__DATA EXTRACTS__
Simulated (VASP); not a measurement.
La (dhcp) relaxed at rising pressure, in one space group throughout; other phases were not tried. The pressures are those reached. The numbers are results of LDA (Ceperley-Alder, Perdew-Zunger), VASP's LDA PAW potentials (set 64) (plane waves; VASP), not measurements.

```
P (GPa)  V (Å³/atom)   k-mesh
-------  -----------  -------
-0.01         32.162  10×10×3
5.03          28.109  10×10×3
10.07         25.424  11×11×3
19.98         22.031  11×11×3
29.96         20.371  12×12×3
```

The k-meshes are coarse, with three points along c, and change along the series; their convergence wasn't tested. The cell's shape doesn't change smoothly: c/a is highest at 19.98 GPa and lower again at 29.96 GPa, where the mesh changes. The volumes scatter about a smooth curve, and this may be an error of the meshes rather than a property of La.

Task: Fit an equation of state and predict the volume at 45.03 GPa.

__ASSIGNED TASK__
Could you restate every record word for word?

__WRITTEN SOLUTION__
Simulated (VASP); not a measurement.
La (dhcp) relaxed at rising pressure, in one space group throughout; other phases were not tried. The pressures are those reached. The numbers are results of LDA (Ceperley-Alder, Perdew-Zunger), VASP's LDA PAW potentials (set 64) (plane waves; VASP), not measurements.

```
P (GPa)  V (Å³/atom)   k-mesh
-------  -----------  -------
-0.01         32.162  10×10×3
5.03          28.109  10×10×3
10.07         25.424  11×11×3
19.98         22.031  11×11×3
29.96         20.371  12×12×3
```

The k-meshes are coarse, with three points along c, and change along the series; their convergence wasn't tested. The cell's shape doesn't change smoothly: c/a is highest at 19.98 GPa and lower again at 29.96 GPa, where the mesh changes. The volumes scatter about a smooth curve, and this may be an error of the meshes rather than a property of La.

Task: Fit an equation of state and predict the volume at 45.03 GPa.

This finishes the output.